******

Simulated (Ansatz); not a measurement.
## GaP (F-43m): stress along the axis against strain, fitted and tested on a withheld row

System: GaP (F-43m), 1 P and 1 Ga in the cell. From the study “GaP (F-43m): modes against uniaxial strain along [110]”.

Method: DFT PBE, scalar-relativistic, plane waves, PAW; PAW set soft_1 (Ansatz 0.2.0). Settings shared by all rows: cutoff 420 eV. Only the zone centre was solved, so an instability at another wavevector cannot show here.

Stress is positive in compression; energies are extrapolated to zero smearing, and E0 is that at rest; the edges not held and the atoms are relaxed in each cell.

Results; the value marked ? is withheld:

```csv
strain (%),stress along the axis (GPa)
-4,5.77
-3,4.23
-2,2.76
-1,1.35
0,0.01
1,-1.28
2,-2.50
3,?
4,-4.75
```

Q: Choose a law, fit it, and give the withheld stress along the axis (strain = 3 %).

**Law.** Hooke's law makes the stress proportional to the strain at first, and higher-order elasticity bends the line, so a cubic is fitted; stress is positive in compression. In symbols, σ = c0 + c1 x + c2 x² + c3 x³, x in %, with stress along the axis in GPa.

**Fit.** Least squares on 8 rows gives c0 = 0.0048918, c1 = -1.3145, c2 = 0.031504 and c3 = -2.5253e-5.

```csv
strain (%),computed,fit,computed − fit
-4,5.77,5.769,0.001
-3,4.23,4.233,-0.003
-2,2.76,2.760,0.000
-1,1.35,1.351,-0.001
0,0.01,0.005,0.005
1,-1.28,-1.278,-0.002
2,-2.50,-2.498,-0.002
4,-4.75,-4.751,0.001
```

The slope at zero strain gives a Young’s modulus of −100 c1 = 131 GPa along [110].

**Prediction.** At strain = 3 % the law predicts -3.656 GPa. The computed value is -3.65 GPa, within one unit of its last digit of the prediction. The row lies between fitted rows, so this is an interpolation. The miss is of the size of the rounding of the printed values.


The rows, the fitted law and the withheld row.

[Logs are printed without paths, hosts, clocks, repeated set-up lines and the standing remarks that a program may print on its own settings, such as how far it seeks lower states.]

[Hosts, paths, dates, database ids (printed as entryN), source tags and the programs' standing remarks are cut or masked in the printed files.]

******

◆ **Task item**
Extract from the records above the lines from the one containing "Stress is positive in compression;" to the one containing "[Logs are printed", both lines included, exactly as they appear and with nothing else.

◆ **Response area**
Stress is positive in compression; energies are extrapolated to zero smearing, and E0 is that at rest; the edges not held and the atoms are relaxed in each cell.

Results; the value marked ? is withheld:

```csv
strain (%),stress along the axis (GPa)
-4,5.77
-3,4.23
-2,2.76
-1,1.35
0,0.01
1,-1.28
2,-2.50
3,?
4,-4.75
```

Q: Choose a law, fit it, and give the withheld stress along the axis (strain = 3 %).

**Law.** Hooke's law makes the stress proportional to the strain at first, and higher-order elasticity bends the line, so a cubic is fitted; stress is positive in compression. In symbols, σ = c0 + c1 x + c2 x² + c3 x³, x in %, with stress along the axis in GPa.

**Fit.** Least squares on 8 rows gives c0 = 0.0048918, c1 = -1.3145, c2 = 0.031504 and c3 = -2.5253e-5.

```csv
strain (%),computed,fit,computed − fit
-4,5.77,5.769,0.001
-3,4.23,4.233,-0.003
-2,2.76,2.760,0.000
-1,1.35,1.351,-0.001
0,0.01,0.005,0.005
1,-1.28,-1.278,-0.002
2,-2.50,-2.498,-0.002
4,-4.75,-4.751,0.001
```

The slope at zero strain gives a Young’s modulus of −100 c1 = 131 GPa along [110].

**Prediction.** At strain = 3 % the law predicts -3.656 GPa. The computed value is -3.65 GPa, within one unit of its last digit of the prediction. The row lies between fitted rows, so this is an interpolation. The miss is of the size of the rounding of the printed values.


The rows, the fitted law and the withheld row.

[Logs are printed without paths, hosts, clocks, repeated set-up lines and the standing remarks that a program may print on its own settings, such as how far it seeks lower states.]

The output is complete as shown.